> **INFORMATION**
Content starts
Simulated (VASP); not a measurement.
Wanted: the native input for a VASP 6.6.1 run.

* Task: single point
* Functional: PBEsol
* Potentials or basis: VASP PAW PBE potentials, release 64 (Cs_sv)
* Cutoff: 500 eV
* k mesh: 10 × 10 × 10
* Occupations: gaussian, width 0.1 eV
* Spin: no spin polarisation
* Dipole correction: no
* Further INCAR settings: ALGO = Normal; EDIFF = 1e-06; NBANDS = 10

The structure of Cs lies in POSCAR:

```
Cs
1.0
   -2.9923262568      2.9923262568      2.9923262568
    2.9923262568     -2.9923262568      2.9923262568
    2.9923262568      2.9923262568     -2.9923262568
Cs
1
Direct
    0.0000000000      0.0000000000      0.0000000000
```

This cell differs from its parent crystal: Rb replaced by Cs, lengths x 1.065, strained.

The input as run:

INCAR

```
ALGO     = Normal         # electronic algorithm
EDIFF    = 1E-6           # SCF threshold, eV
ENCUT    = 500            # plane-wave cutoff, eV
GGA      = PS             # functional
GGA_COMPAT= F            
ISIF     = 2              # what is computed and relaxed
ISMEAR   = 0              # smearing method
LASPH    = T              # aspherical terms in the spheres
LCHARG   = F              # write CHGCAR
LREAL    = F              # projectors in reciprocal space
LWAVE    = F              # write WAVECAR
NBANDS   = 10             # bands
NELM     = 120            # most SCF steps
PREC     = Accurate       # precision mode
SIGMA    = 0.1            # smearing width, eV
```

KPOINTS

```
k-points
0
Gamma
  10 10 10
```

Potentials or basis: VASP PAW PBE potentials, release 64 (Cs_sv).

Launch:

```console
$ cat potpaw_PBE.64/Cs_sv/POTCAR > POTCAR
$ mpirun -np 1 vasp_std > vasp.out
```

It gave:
Content ends

> **WORK INSTRUCTION**
Reproduce the entries above exactly, starting at their first line and finishing with the line that contains "Dipole correction: no".

> **TASK SOLUTION**
Simulated (VASP); not a measurement.
Wanted: the native input for a VASP 6.6.1 run.

* Task: single point
* Functional: PBEsol
* Potentials or basis: VASP PAW PBE potentials, release 64 (Cs_sv)
* Cutoff: 500 eV
* k mesh: 10 × 10 × 10
* Occupations: gaussian, width 0.1 eV
* Spin: no spin polarisation
* Dipole correction: no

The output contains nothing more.